==============================
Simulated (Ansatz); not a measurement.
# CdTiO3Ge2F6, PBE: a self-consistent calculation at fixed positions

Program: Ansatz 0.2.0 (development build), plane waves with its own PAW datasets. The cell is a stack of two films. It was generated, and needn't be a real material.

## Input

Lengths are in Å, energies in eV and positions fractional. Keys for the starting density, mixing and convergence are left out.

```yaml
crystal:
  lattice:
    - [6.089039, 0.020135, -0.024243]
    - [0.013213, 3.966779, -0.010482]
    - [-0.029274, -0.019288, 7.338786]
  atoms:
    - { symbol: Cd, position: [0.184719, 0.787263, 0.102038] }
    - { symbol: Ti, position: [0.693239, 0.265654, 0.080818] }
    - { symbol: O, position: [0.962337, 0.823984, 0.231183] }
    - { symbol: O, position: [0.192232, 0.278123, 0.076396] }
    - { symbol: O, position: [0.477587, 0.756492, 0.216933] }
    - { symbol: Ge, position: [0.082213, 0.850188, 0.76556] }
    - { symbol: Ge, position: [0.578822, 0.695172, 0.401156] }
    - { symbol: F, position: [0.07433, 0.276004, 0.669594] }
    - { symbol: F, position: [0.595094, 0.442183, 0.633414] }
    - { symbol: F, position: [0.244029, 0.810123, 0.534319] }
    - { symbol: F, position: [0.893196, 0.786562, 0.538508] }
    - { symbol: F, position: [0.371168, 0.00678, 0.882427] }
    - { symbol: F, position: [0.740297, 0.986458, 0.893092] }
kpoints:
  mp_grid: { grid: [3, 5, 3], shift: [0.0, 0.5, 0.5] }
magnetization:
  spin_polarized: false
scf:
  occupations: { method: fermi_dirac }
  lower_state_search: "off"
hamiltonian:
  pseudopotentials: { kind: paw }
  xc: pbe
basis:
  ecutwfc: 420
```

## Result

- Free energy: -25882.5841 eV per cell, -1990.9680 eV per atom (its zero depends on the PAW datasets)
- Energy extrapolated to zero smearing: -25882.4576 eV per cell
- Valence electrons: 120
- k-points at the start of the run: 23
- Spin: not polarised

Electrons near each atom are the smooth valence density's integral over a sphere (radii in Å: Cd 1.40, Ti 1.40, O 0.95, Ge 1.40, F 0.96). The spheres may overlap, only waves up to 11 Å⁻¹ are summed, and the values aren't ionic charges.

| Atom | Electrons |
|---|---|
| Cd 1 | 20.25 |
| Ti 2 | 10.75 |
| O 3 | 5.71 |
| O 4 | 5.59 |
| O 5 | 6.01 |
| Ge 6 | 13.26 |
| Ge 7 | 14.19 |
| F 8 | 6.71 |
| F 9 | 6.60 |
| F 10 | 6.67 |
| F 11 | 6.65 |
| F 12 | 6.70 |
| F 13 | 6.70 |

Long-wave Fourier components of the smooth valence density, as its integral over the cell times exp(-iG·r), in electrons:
==============================

## Work request
Out of the material above, output word for word the line with "- Energy extrapolated", the line with "- Spin: not polarised", and all lines between them, with nothing else.

## Answer section
- Energy extrapolated to zero smearing: -25882.4576 eV per cell
- Valence electrons: 120
- k-points at the start of the run: 23
- Spin: not polarised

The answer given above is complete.